TASK ITEM
Could you transcribe every record below exactly as it stands?

DATA TO EXAMINE
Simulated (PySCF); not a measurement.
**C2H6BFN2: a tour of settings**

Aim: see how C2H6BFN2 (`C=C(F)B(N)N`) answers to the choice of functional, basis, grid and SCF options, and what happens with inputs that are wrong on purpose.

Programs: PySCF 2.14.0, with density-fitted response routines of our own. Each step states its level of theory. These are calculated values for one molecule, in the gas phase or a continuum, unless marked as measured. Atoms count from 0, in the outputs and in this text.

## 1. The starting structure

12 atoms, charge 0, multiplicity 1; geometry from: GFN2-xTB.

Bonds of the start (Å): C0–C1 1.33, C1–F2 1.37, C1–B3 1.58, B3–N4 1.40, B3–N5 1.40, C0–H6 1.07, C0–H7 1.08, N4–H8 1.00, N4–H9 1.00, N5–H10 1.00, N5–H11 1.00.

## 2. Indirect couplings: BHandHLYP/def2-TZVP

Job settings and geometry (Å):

WRITTEN ANSWER
Simulated (PySCF); not a measurement.
**C2H6BFN2: a tour of settings**

Aim: see how C2H6BFN2 (`C=C(F)B(N)N`) answers to the choice of functional, basis, grid and SCF options, and what happens with inputs that are wrong on purpose.

Programs: PySCF 2.14.0, with density-fitted response routines of our own. Each step states its level of theory. These are calculated values for one molecule, in the gas phase or a continuum, unless marked as measured. Atoms count from 0, in the outputs and in this text.

## 1. The starting structure

12 atoms, charge 0, multiplicity 1; geometry from: GFN2-xTB.

Bonds of the start (Å): C0–C1 1.33, C1–F2 1.37, C1–B3 1.58, B3–N4 1.40, B3–N5 1.40, C0–H6 1.07, C0–H7 1.08, N4–H8 1.00, N4–H9 1.00, N5–H10 1.00, N5–H11 1.00.

## 2. Indirect couplings: BHandHLYP/def2-TZVP

Job settings and geometry (Å):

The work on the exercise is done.